• [TASK ITEM]:
Working from the entries below, give again each line from the first through the one containing "Na 1 | 8.80 |", exactly and with nothing else.

• [DATA EXTRACT]:
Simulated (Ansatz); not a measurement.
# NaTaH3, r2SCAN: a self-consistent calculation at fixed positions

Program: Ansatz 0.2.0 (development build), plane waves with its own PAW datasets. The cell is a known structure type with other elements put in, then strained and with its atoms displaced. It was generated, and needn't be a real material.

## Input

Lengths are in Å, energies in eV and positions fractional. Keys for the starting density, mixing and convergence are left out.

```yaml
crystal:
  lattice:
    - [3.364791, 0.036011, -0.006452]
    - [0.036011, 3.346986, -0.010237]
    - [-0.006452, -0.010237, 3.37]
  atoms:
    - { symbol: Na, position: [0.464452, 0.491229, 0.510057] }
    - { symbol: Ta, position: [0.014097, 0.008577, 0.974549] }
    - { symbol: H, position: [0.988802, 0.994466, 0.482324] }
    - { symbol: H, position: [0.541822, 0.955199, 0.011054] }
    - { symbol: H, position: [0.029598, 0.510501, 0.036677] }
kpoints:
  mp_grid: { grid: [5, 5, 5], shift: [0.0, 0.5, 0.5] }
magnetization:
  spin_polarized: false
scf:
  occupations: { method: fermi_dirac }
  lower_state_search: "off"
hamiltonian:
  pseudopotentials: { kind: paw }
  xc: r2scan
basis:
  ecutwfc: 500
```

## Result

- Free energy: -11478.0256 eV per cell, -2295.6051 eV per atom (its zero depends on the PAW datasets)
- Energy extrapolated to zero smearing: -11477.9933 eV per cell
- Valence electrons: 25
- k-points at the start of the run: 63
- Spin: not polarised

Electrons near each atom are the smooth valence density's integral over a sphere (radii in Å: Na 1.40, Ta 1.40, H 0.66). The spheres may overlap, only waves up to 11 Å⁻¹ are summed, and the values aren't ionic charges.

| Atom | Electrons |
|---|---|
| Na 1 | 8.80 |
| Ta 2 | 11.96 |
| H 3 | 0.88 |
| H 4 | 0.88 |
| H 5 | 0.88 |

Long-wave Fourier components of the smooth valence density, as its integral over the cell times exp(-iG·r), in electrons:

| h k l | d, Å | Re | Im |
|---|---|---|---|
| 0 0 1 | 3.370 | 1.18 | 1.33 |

• [WORKED SOLUTION]:
Simulated (Ansatz); not a measurement.
# NaTaH3, r2SCAN: a self-consistent calculation at fixed positions

Program: Ansatz 0.2.0 (development build), plane waves with its own PAW datasets. The cell is a known structure type with other elements put in, then strained and with its atoms displaced. It was generated, and needn't be a real material.

## Input

Lengths are in Å, energies in eV and positions fractional. Keys for the starting density, mixing and convergence are left out.

```yaml
crystal:
  lattice:
    - [3.364791, 0.036011, -0.006452]
    - [0.036011, 3.346986, -0.010237]
    - [-0.006452, -0.010237, 3.37]
  atoms:
    - { symbol: Na, position: [0.464452, 0.491229, 0.510057] }
    - { symbol: Ta, position: [0.014097, 0.008577, 0.974549] }
    - { symbol: H, position: [0.988802, 0.994466, 0.482324] }
    - { symbol: H, position: [0.541822, 0.955199, 0.011054] }
    - { symbol: H, position: [0.029598, 0.510501, 0.036677] }
kpoints:
  mp_grid: { grid: [5, 5, 5], shift: [0.0, 0.5, 0.5] }
magnetization:
  spin_polarized: false
scf:
  occupations: { method: fermi_dirac }
  lower_state_search: "off"
hamiltonian:
  pseudopotentials: { kind: paw }
  xc: r2scan
basis:
  ecutwfc: 500
```

## Result

- Free energy: -11478.0256 eV per cell, -2295.6051 eV per atom (its zero depends on the PAW datasets)
- Energy extrapolated to zero smearing: -11477.9933 eV per cell
- Valence electrons: 25
- k-points at the start of the run: 63
- Spin: not polarised

Electrons near each atom are the smooth valence density's integral over a sphere (radii in Å: Na 1.40, Ta 1.40, H 0.66). The spheres may overlap, only waves up to 11 Å⁻¹ are summed, and the values aren't ionic charges.

| Atom | Electrons |
|---|---|
| Na 1 | 8.80 |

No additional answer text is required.